• [REQUIRED ACTION]: Write the entries again exactly, with no line missing.

• [DATA SUPPLIED]:
===

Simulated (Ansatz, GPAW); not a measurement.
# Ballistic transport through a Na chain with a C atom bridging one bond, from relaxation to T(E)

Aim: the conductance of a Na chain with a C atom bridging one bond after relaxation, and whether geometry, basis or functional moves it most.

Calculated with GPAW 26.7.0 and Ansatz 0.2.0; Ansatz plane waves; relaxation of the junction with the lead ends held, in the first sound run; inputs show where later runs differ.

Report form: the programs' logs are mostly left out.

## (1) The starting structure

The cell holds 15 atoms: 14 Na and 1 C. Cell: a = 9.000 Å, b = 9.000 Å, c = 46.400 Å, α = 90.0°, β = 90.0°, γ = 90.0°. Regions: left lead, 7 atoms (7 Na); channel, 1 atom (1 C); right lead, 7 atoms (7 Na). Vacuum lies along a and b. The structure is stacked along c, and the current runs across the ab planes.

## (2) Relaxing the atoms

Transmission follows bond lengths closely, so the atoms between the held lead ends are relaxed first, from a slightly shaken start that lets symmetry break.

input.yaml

===

• [REPLY]:
Simulated (Ansatz, GPAW); not a measurement.
# Ballistic transport through a Na chain with a C atom bridging one bond, from relaxation to T(E)

Aim: the conductance of a Na chain with a C atom bridging one bond after relaxation, and whether geometry, basis or functional moves it most.

Calculated with GPAW 26.7.0 and Ansatz 0.2.0; Ansatz plane waves; relaxation of the junction with the lead ends held, in the first sound run; inputs show where later runs differ.

Report form: the programs' logs are mostly left out.

## (1) The starting structure

The cell holds 15 atoms: 14 Na and 1 C. Cell: a = 9.000 Å, b = 9.000 Å, c = 46.400 Å, α = 90.0°, β = 90.0°, γ = 90.0°. Regions: left lead, 7 atoms (7 Na); channel, 1 atom (1 C); right lead, 7 atoms (7 Na). Vacuum lies along a and b. The structure is stacked along c, and the current runs across the ab planes.

## (2) Relaxing the atoms

Transmission follows bond lengths closely, so the atoms between the held lead ends are relaxed first, from a slightly shaken start that lets symmetry break.

input.yaml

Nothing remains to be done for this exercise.